Activity:
Write out, without any change, the lines in the material below that run from the line with "The clean (0001) surface of hcp Os" through the line with "Level of theory: PBE", both included.

_ _ _
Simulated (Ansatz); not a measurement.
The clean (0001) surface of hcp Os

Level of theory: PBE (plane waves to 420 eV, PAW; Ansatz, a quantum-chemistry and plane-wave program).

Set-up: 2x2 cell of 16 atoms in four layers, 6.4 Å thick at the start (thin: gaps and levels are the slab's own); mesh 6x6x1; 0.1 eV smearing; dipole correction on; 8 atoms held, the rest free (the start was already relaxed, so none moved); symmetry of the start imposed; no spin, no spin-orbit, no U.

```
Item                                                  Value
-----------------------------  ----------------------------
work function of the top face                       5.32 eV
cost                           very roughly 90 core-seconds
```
_ _ _

Response box:
The clean (0001) surface of hcp Os

Level of theory: PBE (plane waves to 420 eV, PAW; Ansatz, a quantum-chemistry and plane-wave program).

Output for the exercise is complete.